**EXTRACTED ENTRIES**
___

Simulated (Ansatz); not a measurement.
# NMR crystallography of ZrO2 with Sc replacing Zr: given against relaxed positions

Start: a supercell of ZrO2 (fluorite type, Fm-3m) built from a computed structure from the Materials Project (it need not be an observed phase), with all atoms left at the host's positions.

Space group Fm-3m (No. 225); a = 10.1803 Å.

___

**ACTIVITY**
Reproduce all of the records exactly.

**PROBLEM SOLUTION**
Simulated (Ansatz); not a measurement.
# NMR crystallography of ZrO2 with Sc replacing Zr: given against relaxed positions

Start: a supercell of ZrO2 (fluorite type, Fm-3m) built from a computed structure from the Materials Project (it need not be an observed phase), with all atoms left at the host's positions.

Space group Fm-3m (No. 225); a = 10.1803 Å.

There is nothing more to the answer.